Requirement - Write out again, exactly, the lines below starting at the one with "### Question" and ending at the one with "With that input, the".

Data excerpts -
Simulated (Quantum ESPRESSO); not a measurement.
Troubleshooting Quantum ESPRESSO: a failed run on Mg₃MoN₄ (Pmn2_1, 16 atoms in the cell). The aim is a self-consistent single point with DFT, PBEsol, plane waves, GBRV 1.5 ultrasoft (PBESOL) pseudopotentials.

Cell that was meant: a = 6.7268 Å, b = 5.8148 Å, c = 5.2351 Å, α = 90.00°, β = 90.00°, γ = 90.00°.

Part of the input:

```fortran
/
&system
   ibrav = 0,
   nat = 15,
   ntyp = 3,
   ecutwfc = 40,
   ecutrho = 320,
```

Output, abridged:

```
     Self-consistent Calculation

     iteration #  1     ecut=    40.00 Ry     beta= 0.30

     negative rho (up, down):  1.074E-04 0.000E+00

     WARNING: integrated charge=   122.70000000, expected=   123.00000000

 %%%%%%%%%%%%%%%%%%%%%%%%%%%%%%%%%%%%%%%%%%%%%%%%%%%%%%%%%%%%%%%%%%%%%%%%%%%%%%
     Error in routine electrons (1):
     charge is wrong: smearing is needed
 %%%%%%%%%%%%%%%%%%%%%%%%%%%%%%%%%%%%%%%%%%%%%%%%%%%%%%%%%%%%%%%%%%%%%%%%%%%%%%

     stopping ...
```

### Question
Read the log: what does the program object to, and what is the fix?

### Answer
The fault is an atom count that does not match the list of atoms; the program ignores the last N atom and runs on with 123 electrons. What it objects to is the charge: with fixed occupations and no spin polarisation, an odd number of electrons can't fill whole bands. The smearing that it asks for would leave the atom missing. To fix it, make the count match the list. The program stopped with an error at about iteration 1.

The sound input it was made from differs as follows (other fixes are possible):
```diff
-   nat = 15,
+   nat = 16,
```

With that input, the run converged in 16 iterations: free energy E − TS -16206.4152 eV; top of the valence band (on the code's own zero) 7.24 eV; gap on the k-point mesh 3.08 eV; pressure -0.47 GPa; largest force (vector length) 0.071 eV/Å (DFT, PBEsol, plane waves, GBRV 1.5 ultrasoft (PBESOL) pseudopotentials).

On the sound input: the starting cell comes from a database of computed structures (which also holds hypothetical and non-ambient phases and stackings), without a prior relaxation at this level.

Written reply -
### Question
Read the log: what does the program object to, and what is the fix?

### Answer
The fault is an atom count that does not match the list of atoms; the program ignores the last N atom and runs on with 123 electrons. What it objects to is the charge: with fixed occupations and no spin polarisation, an odd number of electrons can't fill whole bands. The smearing that it asks for would leave the atom missing. To fix it, make the count match the list. The program stopped with an error at about iteration 1.

The sound input it was made from differs as follows (other fixes are possible):
```diff
-   nat = 15,
+   nat = 16,
```

With that input, the run converged in 16 iterations: free energy E − TS -16206.4152 eV; top of the valence band (on the code's own zero) 7.24 eV; gap on the k-point mesh 3.08 eV; pressure -0.47 GPa; largest force (vector length) 0.071 eV/Å (DFT, PBEsol, plane waves, GBRV 1.5 ultrasoft (PBESOL) pseudopotentials).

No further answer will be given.